= = =
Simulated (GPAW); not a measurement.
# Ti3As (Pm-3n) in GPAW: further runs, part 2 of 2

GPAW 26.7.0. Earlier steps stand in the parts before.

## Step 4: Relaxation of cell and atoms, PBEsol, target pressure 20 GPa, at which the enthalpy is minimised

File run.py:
= = =

Required action »
Take the entries above and set them all down again exactly as they read.

Your response »
Simulated (GPAW); not a measurement.
# Ti3As (Pm-3n) in GPAW: further runs, part 2 of 2

GPAW 26.7.0. Earlier steps stand in the parts before.

## Step 4: Relaxation of cell and atoms, PBEsol, target pressure 20 GPa, at which the enthalpy is minimised

File run.py:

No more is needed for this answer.